## BRIEF
Please output the data exactly, without omitting anything.

## MATERIAL SHOWN
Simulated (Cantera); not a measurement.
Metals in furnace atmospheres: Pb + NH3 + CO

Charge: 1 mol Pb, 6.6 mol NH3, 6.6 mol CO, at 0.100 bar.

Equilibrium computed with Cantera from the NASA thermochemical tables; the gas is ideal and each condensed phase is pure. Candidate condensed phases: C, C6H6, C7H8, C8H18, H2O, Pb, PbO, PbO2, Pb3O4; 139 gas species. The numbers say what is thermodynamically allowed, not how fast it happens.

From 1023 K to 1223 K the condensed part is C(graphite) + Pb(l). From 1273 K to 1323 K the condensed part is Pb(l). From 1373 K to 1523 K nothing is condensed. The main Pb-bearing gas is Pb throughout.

## ANSWER AREA
Simulated (Cantera); not a measurement.
Metals in furnace atmospheres: Pb + NH3 + CO

Charge: 1 mol Pb, 6.6 mol NH3, 6.6 mol CO, at 0.100 bar.

Equilibrium computed with Cantera from the NASA thermochemical tables; the gas is ideal and each condensed phase is pure. Candidate condensed phases: C, C6H6, C7H8, C8H18, H2O, Pb, PbO, PbO2, Pb3O4; 139 gas species. The numbers say what is thermodynamically allowed, not how fast it happens.

From 1023 K to 1223 K the condensed part is C(graphite) + Pb(l). From 1273 K to 1323 K the condensed part is Pb(l). From 1373 K to 1523 K nothing is condensed. The main Pb-bearing gas is Pb throughout.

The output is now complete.